**Requirement:**
Everything in the data below is left aside except the lines from the one containing "This is a report" through the one containing "## 1. Set-up"; repeat those exactly.

○ ○ ○ ○
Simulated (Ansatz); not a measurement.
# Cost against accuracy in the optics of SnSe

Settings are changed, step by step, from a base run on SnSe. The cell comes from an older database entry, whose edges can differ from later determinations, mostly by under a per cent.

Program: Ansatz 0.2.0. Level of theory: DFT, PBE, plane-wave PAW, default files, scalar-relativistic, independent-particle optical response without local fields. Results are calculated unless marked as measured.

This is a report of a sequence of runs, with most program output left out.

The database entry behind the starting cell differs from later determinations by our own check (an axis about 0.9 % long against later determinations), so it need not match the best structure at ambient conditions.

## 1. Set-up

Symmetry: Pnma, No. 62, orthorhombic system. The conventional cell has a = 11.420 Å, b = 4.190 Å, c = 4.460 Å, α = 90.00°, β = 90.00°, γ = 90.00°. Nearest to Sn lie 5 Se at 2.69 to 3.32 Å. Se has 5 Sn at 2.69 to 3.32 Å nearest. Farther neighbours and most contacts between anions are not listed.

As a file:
○ ○ ○ ○

**Exercise solution:**
This is a report of a sequence of runs, with most program output left out.

The database entry behind the starting cell differs from later determinations by our own check (an axis about 0.9 % long against later determinations), so it need not match the best structure at ambient conditions.

## 1. Set-up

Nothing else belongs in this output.